EXERCISE »
The lines from the start of the listing through the line containing "- Spin: spinor" should be printed exactly, and no other lines should be printed.

╔══

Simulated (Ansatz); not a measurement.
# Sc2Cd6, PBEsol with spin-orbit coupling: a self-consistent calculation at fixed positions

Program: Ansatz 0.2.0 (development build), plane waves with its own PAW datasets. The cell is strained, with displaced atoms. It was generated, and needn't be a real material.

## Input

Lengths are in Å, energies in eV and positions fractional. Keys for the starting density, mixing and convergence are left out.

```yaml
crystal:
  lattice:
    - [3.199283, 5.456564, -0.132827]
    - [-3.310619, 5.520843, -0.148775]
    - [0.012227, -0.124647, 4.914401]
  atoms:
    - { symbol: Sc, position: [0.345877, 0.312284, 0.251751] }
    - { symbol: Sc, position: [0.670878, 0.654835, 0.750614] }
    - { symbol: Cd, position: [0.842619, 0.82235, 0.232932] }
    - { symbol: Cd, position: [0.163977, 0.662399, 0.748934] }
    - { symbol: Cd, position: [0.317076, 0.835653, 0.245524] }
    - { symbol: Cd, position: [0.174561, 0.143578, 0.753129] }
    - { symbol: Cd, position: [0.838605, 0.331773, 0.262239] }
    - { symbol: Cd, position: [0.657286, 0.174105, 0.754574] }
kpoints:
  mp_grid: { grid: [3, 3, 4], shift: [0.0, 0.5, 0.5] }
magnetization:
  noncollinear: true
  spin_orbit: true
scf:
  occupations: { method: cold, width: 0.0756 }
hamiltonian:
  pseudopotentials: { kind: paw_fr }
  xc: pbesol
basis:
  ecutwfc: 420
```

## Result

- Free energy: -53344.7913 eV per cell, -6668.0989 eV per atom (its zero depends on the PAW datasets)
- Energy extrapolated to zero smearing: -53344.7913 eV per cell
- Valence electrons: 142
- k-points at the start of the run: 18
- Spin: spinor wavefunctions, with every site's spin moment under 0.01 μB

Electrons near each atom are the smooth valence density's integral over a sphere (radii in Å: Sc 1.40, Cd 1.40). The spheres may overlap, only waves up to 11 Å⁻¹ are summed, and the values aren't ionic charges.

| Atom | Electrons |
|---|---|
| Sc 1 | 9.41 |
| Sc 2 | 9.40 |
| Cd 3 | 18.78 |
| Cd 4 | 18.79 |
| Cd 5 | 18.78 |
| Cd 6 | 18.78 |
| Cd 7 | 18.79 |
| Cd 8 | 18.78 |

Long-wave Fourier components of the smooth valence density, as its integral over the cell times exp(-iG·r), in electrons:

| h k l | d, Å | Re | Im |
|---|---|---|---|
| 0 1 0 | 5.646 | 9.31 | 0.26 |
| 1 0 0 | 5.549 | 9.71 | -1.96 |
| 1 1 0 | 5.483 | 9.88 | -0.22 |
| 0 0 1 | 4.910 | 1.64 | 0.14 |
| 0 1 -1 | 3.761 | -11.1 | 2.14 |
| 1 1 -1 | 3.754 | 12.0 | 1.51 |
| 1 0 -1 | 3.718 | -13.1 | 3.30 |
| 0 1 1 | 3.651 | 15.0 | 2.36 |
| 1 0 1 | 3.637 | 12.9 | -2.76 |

╚══

ANSWER AREA »
Simulated (Ansatz); not a measurement.
# Sc2Cd6, PBEsol with spin-orbit coupling: a self-consistent calculation at fixed positions

Program: Ansatz 0.2.0 (development build), plane waves with its own PAW datasets. The cell is strained, with displaced atoms. It was generated, and needn't be a real material.

## Input

Lengths are in Å, energies in eV and positions fractional. Keys for the starting density, mixing and convergence are left out.

```yaml
crystal:
  lattice:
    - [3.199283, 5.456564, -0.132827]
    - [-3.310619, 5.520843, -0.148775]
    - [0.012227, -0.124647, 4.914401]
  atoms:
    - { symbol: Sc, position: [0.345877, 0.312284, 0.251751] }
    - { symbol: Sc, position: [0.670878, 0.654835, 0.750614] }
    - { symbol: Cd, position: [0.842619, 0.82235, 0.232932] }
    - { symbol: Cd, position: [0.163977, 0.662399, 0.748934] }
    - { symbol: Cd, position: [0.317076, 0.835653, 0.245524] }
    - { symbol: Cd, position: [0.174561, 0.143578, 0.753129] }
    - { symbol: Cd, position: [0.838605, 0.331773, 0.262239] }
    - { symbol: Cd, position: [0.657286, 0.174105, 0.754574] }
kpoints:
  mp_grid: { grid: [3, 3, 4], shift: [0.0, 0.5, 0.5] }
magnetization:
  noncollinear: true
  spin_orbit: true
scf:
  occupations: { method: cold, width: 0.0756 }
hamiltonian:
  pseudopotentials: { kind: paw_fr }
  xc: pbesol
basis:
  ecutwfc: 420
```

## Result

- Free energy: -53344.7913 eV per cell, -6668.0989 eV per atom (its zero depends on the PAW datasets)
- Energy extrapolated to zero smearing: -53344.7913 eV per cell
- Valence electrons: 142
- k-points at the start of the run: 18
- Spin: spinor wavefunctions, with every site's spin moment under 0.01 μB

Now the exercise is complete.